-- Extracted records --
= = = = = = =

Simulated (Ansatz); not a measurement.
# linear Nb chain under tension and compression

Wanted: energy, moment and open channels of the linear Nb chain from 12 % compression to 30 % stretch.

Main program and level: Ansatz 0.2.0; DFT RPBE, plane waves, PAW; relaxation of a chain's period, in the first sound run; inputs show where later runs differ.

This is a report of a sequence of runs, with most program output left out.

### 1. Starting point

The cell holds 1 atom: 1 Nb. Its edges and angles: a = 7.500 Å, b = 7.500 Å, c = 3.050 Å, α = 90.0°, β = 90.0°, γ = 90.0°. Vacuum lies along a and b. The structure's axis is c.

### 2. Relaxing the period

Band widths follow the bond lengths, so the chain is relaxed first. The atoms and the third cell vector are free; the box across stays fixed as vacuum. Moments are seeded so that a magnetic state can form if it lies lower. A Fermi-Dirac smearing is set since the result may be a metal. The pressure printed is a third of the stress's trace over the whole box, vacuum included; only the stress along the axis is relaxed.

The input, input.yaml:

= = = = = = =

What are the lines, exactly as written above, from the line with "### 1. Starting point" to the line with "Band widths follow", both included? Output only those.

-- Task solution --
### 1. Starting point

The cell holds 1 atom: 1 Nb. Its edges and angles: a = 7.500 Å, b = 7.500 Å, c = 3.050 Å, α = 90.0°, β = 90.0°, γ = 90.0°. Vacuum lies along a and b. The structure's axis is c.

### 2. Relaxing the period

Band widths follow the bond lengths, so the chain is relaxed first. The atoms and the third cell vector are free; the box across stays fixed as vacuum. Moments are seeded so that a magnetic state can form if it lies lower. A Fermi-Dirac smearing is set since the result may be a metal. The pressure printed is a third of the stress's trace over the whole box, vacuum included; only the stress along the axis is relaxed.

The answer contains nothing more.